## Source information
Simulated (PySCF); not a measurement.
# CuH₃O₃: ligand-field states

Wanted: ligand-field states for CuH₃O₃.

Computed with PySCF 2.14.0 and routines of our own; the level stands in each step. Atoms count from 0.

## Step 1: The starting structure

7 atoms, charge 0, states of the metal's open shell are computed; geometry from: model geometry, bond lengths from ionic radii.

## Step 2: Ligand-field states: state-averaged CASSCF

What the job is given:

## Brief
Every line of the listing must be written out again exactly.

## Expected answer
Simulated (PySCF); not a measurement.
# CuH₃O₃: ligand-field states

Wanted: ligand-field states for CuH₃O₃.

Computed with PySCF 2.14.0 and routines of our own; the level stands in each step. Atoms count from 0.

## Step 1: The starting structure

7 atoms, charge 0, states of the metal's open shell are computed; geometry from: model geometry, bond lengths from ionic radii.

## Step 2: Ligand-field states: state-averaged CASSCF

What the job is given:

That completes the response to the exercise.